## Information supplied
+===+
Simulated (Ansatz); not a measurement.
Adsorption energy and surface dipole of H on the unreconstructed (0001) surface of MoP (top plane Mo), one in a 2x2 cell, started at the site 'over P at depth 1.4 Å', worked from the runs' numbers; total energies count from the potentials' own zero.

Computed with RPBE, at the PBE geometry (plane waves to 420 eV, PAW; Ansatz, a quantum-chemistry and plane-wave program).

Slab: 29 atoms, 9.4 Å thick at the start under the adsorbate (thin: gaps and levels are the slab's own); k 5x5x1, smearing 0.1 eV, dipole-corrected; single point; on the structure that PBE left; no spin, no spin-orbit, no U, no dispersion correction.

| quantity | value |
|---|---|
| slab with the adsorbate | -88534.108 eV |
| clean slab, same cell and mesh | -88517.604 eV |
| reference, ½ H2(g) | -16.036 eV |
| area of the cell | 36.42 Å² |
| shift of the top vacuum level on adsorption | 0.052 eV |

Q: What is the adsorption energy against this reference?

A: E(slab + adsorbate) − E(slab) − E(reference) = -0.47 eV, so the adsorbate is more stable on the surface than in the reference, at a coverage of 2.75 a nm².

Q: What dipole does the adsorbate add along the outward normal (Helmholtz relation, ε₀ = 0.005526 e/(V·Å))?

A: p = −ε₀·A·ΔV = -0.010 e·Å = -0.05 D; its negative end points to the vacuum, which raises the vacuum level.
+===+

Please print the listing exactly, keeping each line as it is.

## Exercise output
Simulated (Ansatz); not a measurement.
Adsorption energy and surface dipole of H on the unreconstructed (0001) surface of MoP (top plane Mo), one in a 2x2 cell, started at the site 'over P at depth 1.4 Å', worked from the runs' numbers; total energies count from the potentials' own zero.

Computed with RPBE, at the PBE geometry (plane waves to 420 eV, PAW; Ansatz, a quantum-chemistry and plane-wave program).

Slab: 29 atoms, 9.4 Å thick at the start under the adsorbate (thin: gaps and levels are the slab's own); k 5x5x1, smearing 0.1 eV, dipole-corrected; single point; on the structure that PBE left; no spin, no spin-orbit, no U, no dispersion correction.

| quantity | value |
|---|---|
| slab with the adsorbate | -88534.108 eV |
| clean slab, same cell and mesh | -88517.604 eV |
| reference, ½ H2(g) | -16.036 eV |
| area of the cell | 36.42 Å² |
| shift of the top vacuum level on adsorption | 0.052 eV |

Q: What is the adsorption energy against this reference?

A: E(slab + adsorbate) − E(slab) − E(reference) = -0.47 eV, so the adsorbate is more stable on the surface than in the reference, at a coverage of 2.75 a nm².

Q: What dipole does the adsorbate add along the outward normal (Helmholtz relation, ε₀ = 0.005526 e/(V·Å))?

A: p = −ε₀·A·ΔV = -0.010 e·Å = -0.05 D; its negative end points to the vacuum, which raises the vacuum level.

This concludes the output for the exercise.